Task item:
Below are some records; return each one exactly as written.

Start of Provided records

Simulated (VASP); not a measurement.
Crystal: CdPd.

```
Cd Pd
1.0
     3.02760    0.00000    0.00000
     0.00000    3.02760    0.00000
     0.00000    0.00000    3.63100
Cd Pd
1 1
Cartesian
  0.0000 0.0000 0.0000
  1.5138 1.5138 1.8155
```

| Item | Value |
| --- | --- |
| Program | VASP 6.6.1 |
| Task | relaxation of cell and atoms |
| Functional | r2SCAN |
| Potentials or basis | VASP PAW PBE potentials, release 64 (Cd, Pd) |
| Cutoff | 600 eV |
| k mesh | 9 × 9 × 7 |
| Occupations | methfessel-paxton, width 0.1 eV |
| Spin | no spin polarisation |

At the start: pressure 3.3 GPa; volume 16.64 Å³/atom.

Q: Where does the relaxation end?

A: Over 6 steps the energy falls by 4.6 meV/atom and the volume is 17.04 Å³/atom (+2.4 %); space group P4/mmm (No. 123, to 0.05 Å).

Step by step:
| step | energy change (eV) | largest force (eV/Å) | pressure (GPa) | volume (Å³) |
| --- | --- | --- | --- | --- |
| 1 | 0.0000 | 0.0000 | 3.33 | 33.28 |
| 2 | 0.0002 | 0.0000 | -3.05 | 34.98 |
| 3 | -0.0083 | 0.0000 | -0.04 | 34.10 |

End of Provided records

Result:
Simulated (VASP); not a measurement.
Crystal: CdPd.

```
Cd Pd
1.0
     3.02760    0.00000    0.00000
     0.00000    3.02760    0.00000
     0.00000    0.00000    3.63100
Cd Pd
1 1
Cartesian
  0.0000 0.0000 0.0000
  1.5138 1.5138 1.8155
```

| Item | Value |
| --- | --- |
| Program | VASP 6.6.1 |
| Task | relaxation of cell and atoms |
| Functional | r2SCAN |
| Potentials or basis | VASP PAW PBE potentials, release 64 (Cd, Pd) |
| Cutoff | 600 eV |
| k mesh | 9 × 9 × 7 |
| Occupations | methfessel-paxton, width 0.1 eV |
| Spin | no spin polarisation |

At the start: pressure 3.3 GPa; volume 16.64 Å³/atom.

Q: Where does the relaxation end?

A: Over 6 steps the energy falls by 4.6 meV/atom and the volume is 17.04 Å³/atom (+2.4 %); space group P4/mmm (No. 123, to 0.05 Å).

Step by step:
| step | energy change (eV) | largest force (eV/Å) | pressure (GPa) | volume (Å³) |
| --- | --- | --- | --- | --- |
| 1 | 0.0000 | 0.0000 | 3.33 | 33.28 |
| 2 | 0.0002 | 0.0000 | -3.05 | 34.98 |
| 3 | -0.0083 | 0.0000 | -0.04 | 34.10 |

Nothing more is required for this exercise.